• • • • •

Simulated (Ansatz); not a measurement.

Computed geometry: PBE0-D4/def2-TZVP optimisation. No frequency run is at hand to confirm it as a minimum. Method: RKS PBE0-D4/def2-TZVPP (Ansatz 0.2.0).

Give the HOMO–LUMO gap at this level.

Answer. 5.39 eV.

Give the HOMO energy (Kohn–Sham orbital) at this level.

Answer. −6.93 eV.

• • • • •

**Assigned task**
Beginning with the line containing "Answer. 5.39 eV." in the material above, copy every line exactly until you have copied the line containing "Give the HOMO energy".

**Your solution**
Answer. 5.39 eV.

Give the HOMO energy (Kohn–Sham orbital) at this level.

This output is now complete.